▶ [BRIEF]: Copy the lines below verbatim. Begin with the first and end with the line containing "# Rb2Pt2F8, revPBE: a".

▶ [AVAILABLE DATA]:
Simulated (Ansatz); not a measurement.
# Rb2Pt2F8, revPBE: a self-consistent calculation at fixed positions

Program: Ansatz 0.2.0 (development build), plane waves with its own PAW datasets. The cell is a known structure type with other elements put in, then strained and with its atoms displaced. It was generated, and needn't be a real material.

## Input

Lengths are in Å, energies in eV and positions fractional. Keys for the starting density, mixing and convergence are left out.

▶ [RESPONSE BOX]:
Simulated (Ansatz); not a measurement.
# Rb2Pt2F8, revPBE: a self-consistent calculation at fixed positions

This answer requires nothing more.